ASSIGNMENT »
Each line in the records below, from the one that contains "Held fixed: cell" to the one that contains "Question: What does", should be reproduced exactly, the first and last included.

---+---
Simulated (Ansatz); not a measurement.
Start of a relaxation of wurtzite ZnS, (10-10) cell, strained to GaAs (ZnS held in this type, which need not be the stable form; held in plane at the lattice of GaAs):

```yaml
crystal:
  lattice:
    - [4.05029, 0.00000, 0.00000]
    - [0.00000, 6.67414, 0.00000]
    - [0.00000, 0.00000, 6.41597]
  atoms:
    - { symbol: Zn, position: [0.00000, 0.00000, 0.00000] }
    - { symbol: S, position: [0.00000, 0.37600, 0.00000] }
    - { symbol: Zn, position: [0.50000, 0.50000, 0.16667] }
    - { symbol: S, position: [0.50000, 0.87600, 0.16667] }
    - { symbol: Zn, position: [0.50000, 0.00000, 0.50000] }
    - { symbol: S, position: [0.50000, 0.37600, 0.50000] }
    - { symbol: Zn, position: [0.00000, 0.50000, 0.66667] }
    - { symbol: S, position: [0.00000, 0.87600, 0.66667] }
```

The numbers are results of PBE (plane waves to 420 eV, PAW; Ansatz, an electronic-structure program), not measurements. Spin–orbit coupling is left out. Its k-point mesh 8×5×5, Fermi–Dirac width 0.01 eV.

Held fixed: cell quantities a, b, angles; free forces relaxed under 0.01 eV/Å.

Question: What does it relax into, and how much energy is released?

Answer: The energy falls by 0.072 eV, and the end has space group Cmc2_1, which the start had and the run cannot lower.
---+---

EXERCISE OUTPUT »
Held fixed: cell quantities a, b, angles; free forces relaxed under 0.01 eV/Å.

Question: What does it relax into, and how much energy is released?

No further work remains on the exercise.